++++++++++++++++++++

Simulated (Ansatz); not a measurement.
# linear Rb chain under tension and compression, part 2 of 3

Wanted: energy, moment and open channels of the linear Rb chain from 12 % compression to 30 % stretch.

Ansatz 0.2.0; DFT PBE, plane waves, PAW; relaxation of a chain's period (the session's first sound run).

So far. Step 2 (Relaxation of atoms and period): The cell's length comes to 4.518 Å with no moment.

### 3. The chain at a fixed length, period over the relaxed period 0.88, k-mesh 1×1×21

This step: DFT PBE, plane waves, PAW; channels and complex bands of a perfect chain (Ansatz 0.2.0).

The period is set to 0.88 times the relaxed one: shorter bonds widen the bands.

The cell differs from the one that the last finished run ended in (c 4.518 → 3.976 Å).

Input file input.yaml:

++++++++++++++++++++

▶ WORK TASK:
Give again each line of the listing above, keeping every word the same.

▶ ANSWER BOX:
Simulated (Ansatz); not a measurement.
# linear Rb chain under tension and compression, part 2 of 3

Wanted: energy, moment and open channels of the linear Rb chain from 12 % compression to 30 % stretch.

Ansatz 0.2.0; DFT PBE, plane waves, PAW; relaxation of a chain's period (the session's first sound run).

So far. Step 2 (Relaxation of atoms and period): The cell's length comes to 4.518 Å with no moment.

### 3. The chain at a fixed length, period over the relaxed period 0.88, k-mesh 1×1×21

This step: DFT PBE, plane waves, PAW; channels and complex bands of a perfect chain (Ansatz 0.2.0).

The period is set to 0.88 times the relaxed one: shorter bonds widen the bands.

The cell differs from the one that the last finished run ended in (c 4.518 → 3.976 Å).

Input file input.yaml:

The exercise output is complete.